» **WORK TASK**:
Transcribe the lines from the start of the data below through the line with "Co / Al / MgO**", word for word and nothing more.

++++++++++

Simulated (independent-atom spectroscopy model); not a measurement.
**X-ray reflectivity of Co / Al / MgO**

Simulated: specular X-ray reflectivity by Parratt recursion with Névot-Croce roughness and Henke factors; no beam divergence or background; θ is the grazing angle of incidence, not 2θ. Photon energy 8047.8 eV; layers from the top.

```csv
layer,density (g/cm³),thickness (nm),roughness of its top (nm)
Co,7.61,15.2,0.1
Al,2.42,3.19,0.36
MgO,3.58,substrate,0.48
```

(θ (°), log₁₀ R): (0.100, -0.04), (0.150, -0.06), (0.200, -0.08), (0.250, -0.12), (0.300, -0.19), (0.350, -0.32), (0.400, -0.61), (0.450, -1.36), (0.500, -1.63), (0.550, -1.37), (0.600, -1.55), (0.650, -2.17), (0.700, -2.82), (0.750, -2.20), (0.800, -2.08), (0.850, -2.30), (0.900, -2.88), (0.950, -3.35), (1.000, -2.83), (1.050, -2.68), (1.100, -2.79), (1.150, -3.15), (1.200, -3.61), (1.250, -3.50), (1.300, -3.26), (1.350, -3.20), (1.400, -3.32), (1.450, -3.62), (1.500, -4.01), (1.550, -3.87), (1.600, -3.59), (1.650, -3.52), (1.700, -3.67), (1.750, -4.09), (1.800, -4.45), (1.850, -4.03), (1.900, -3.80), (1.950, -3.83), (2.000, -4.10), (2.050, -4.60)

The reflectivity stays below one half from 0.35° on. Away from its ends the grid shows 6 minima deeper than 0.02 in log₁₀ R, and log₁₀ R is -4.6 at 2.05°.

++++++++++

» **TASK RESPONSE**:
Simulated (independent-atom spectroscopy model); not a measurement.
**X-ray reflectivity of Co / Al / MgO**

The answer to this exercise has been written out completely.